Dataset:
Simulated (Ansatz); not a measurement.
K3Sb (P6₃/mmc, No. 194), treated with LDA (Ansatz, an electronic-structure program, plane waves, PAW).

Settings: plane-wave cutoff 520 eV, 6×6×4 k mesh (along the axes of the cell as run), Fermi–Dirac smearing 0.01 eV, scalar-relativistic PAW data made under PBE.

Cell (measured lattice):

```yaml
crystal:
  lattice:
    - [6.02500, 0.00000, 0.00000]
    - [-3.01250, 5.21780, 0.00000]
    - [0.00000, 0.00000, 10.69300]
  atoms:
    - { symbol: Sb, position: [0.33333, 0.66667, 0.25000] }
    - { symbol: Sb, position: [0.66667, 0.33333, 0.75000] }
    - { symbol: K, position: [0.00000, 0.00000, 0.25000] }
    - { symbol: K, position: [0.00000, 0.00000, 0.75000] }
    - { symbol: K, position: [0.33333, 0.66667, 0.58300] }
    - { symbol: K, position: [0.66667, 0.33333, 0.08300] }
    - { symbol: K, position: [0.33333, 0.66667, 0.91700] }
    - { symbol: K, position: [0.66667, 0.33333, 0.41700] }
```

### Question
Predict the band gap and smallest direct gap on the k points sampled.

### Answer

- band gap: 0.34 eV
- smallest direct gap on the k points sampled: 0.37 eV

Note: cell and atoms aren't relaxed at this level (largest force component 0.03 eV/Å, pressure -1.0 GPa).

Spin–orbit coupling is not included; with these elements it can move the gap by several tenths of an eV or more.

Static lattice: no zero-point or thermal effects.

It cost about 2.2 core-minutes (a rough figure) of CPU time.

Work request: Only the lines above, from the first through the one holding "Static lattice: no", are to be output, and they must be copied exactly.

Answer section:
Simulated (Ansatz); not a measurement.
K3Sb (P6₃/mmc, No. 194), treated with LDA (Ansatz, an electronic-structure program, plane waves, PAW).

Settings: plane-wave cutoff 520 eV, 6×6×4 k mesh (along the axes of the cell as run), Fermi–Dirac smearing 0.01 eV, scalar-relativistic PAW data made under PBE.

Cell (measured lattice):

```yaml
crystal:
  lattice:
    - [6.02500, 0.00000, 0.00000]
    - [-3.01250, 5.21780, 0.00000]
    - [0.00000, 0.00000, 10.69300]
  atoms:
    - { symbol: Sb, position: [0.33333, 0.66667, 0.25000] }
    - { symbol: Sb, position: [0.66667, 0.33333, 0.75000] }
    - { symbol: K, position: [0.00000, 0.00000, 0.25000] }
    - { symbol: K, position: [0.00000, 0.00000, 0.75000] }
    - { symbol: K, position: [0.33333, 0.66667, 0.58300] }
    - { symbol: K, position: [0.66667, 0.33333, 0.08300] }
    - { symbol: K, position: [0.33333, 0.66667, 0.91700] }
    - { symbol: K, position: [0.66667, 0.33333, 0.41700] }
```

### Question
Predict the band gap and smallest direct gap on the k points sampled.

### Answer

- band gap: 0.34 eV
- smallest direct gap on the k points sampled: 0.37 eV

Note: cell and atoms aren't relaxed at this level (largest force component 0.03 eV/Å, pressure -1.0 GPa).

Spin–orbit coupling is not included; with these elements it can move the gap by several tenths of an eV or more.

Static lattice: no zero-point or thermal effects.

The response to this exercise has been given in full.